Information >>
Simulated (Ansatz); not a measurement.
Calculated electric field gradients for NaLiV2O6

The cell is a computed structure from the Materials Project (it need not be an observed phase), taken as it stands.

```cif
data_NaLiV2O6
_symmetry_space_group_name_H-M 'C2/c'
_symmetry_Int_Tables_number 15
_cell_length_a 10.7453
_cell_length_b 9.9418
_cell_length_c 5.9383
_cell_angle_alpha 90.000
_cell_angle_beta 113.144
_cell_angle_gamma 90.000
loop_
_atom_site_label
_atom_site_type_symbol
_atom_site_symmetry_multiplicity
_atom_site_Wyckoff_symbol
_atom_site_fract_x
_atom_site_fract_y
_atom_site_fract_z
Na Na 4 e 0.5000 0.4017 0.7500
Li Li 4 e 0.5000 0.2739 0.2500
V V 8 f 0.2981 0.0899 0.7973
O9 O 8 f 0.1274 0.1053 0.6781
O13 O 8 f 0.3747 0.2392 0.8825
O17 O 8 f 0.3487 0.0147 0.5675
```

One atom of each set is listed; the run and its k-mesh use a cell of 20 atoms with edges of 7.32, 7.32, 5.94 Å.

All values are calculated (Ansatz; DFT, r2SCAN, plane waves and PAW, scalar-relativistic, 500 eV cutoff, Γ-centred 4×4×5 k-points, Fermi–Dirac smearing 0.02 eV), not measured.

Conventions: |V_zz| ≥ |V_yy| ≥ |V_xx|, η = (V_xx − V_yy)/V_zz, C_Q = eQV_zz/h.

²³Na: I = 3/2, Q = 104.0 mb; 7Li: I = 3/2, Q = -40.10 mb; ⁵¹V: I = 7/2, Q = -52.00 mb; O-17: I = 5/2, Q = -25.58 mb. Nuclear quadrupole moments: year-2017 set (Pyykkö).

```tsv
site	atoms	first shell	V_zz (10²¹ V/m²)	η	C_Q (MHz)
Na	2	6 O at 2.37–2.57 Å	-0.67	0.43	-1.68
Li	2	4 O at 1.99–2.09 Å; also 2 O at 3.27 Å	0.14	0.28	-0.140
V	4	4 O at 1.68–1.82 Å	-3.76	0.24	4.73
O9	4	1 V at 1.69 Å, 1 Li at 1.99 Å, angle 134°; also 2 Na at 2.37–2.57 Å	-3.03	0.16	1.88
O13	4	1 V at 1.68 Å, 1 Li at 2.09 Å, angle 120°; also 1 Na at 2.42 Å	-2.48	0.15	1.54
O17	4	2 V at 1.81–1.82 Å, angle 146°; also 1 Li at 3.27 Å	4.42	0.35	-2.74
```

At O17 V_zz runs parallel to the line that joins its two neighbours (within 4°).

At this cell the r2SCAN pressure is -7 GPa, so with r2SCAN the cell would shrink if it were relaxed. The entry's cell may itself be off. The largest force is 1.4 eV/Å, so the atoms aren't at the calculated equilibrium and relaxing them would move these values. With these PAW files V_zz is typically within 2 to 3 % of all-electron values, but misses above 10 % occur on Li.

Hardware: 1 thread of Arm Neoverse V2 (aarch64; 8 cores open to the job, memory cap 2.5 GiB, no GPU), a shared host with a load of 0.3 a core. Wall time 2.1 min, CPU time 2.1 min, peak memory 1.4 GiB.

Work task >> Nothing past the line containing "At O17 V_zz" should be restated; transcribe the material exactly from its first line through that line.

Exercise solution >>
Simulated (Ansatz); not a measurement.
Calculated electric field gradients for NaLiV2O6

The cell is a computed structure from the Materials Project (it need not be an observed phase), taken as it stands.

```cif
data_NaLiV2O6
_symmetry_space_group_name_H-M 'C2/c'
_symmetry_Int_Tables_number 15
_cell_length_a 10.7453
_cell_length_b 9.9418
_cell_length_c 5.9383
_cell_angle_alpha 90.000
_cell_angle_beta 113.144
_cell_angle_gamma 90.000
loop_
_atom_site_label
_atom_site_type_symbol
_atom_site_symmetry_multiplicity
_atom_site_Wyckoff_symbol
_atom_site_fract_x
_atom_site_fract_y
_atom_site_fract_z
Na Na 4 e 0.5000 0.4017 0.7500
Li Li 4 e 0.5000 0.2739 0.2500
V V 8 f 0.2981 0.0899 0.7973
O9 O 8 f 0.1274 0.1053 0.6781
O13 O 8 f 0.3747 0.2392 0.8825
O17 O 8 f 0.3487 0.0147 0.5675
```

One atom of each set is listed; the run and its k-mesh use a cell of 20 atoms with edges of 7.32, 7.32, 5.94 Å.

All values are calculated (Ansatz; DFT, r2SCAN, plane waves and PAW, scalar-relativistic, 500 eV cutoff, Γ-centred 4×4×5 k-points, Fermi–Dirac smearing 0.02 eV), not measured.

Conventions: |V_zz| ≥ |V_yy| ≥ |V_xx|, η = (V_xx − V_yy)/V_zz, C_Q = eQV_zz/h.

²³Na: I = 3/2, Q = 104.0 mb; 7Li: I = 3/2, Q = -40.10 mb; ⁵¹V: I = 7/2, Q = -52.00 mb; O-17: I = 5/2, Q = -25.58 mb. Nuclear quadrupole moments: year-2017 set (Pyykkö).

```tsv
site	atoms	first shell	V_zz (10²¹ V/m²)	η	C_Q (MHz)
Na	2	6 O at 2.37–2.57 Å	-0.67	0.43	-1.68
Li	2	4 O at 1.99–2.09 Å; also 2 O at 3.27 Å	0.14	0.28	-0.140
V	4	4 O at 1.68–1.82 Å	-3.76	0.24	4.73
O9	4	1 V at 1.69 Å, 1 Li at 1.99 Å, angle 134°; also 2 Na at 2.37–2.57 Å	-3.03	0.16	1.88
O13	4	1 V at 1.68 Å, 1 Li at 2.09 Å, angle 120°; also 1 Na at 2.42 Å	-2.48	0.15	1.54
O17	4	2 V at 1.81–1.82 Å, angle 146°; also 1 Li at 3.27 Å	4.42	0.35	-2.74
```

At O17 V_zz runs parallel to the line that joins its two neighbours (within 4°).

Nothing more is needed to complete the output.